◆ **ACTIVITY**
Give an exact reproduction of all the lines in the listing.

*** Block opens ***
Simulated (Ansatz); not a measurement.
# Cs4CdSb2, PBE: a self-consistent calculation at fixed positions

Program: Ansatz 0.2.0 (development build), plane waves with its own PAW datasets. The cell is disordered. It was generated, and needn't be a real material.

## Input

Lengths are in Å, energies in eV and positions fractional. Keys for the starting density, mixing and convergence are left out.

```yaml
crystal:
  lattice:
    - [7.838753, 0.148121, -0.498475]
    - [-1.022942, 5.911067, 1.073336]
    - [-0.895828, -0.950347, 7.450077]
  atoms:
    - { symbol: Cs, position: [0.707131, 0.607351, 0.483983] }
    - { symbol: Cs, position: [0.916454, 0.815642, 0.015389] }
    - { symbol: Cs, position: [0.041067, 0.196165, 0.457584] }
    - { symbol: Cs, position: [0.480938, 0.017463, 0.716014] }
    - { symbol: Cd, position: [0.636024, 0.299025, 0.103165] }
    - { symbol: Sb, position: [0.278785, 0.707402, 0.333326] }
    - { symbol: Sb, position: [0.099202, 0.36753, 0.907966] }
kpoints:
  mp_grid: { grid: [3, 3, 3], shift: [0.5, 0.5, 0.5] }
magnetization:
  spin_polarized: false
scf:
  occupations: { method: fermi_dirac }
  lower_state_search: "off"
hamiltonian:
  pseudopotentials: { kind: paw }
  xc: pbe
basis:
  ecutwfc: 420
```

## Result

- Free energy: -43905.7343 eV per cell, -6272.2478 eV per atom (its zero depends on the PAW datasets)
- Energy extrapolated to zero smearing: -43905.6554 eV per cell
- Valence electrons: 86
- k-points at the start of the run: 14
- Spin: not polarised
*** Block closes ***

◆ **TASK SOLUTION**
Simulated (Ansatz); not a measurement.
# Cs4CdSb2, PBE: a self-consistent calculation at fixed positions

Program: Ansatz 0.2.0 (development build), plane waves with its own PAW datasets. The cell is disordered. It was generated, and needn't be a real material.

## Input

Lengths are in Å, energies in eV and positions fractional. Keys for the starting density, mixing and convergence are left out.

```yaml
crystal:
  lattice:
    - [7.838753, 0.148121, -0.498475]
    - [-1.022942, 5.911067, 1.073336]
    - [-0.895828, -0.950347, 7.450077]
  atoms:
    - { symbol: Cs, position: [0.707131, 0.607351, 0.483983] }
    - { symbol: Cs, position: [0.916454, 0.815642, 0.015389] }
    - { symbol: Cs, position: [0.041067, 0.196165, 0.457584] }
    - { symbol: Cs, position: [0.480938, 0.017463, 0.716014] }
    - { symbol: Cd, position: [0.636024, 0.299025, 0.103165] }
    - { symbol: Sb, position: [0.278785, 0.707402, 0.333326] }
    - { symbol: Sb, position: [0.099202, 0.36753, 0.907966] }
kpoints:
  mp_grid: { grid: [3, 3, 3], shift: [0.5, 0.5, 0.5] }
magnetization:
  spin_polarized: false
scf:
  occupations: { method: fermi_dirac }
  lower_state_search: "off"
hamiltonian:
  pseudopotentials: { kind: paw }
  xc: pbe
basis:
  ecutwfc: 420
```

## Result

- Free energy: -43905.7343 eV per cell, -6272.2478 eV per atom (its zero depends on the PAW datasets)
- Energy extrapolated to zero smearing: -43905.6554 eV per cell
- Valence electrons: 86
- k-points at the start of the run: 14
- Spin: not polarised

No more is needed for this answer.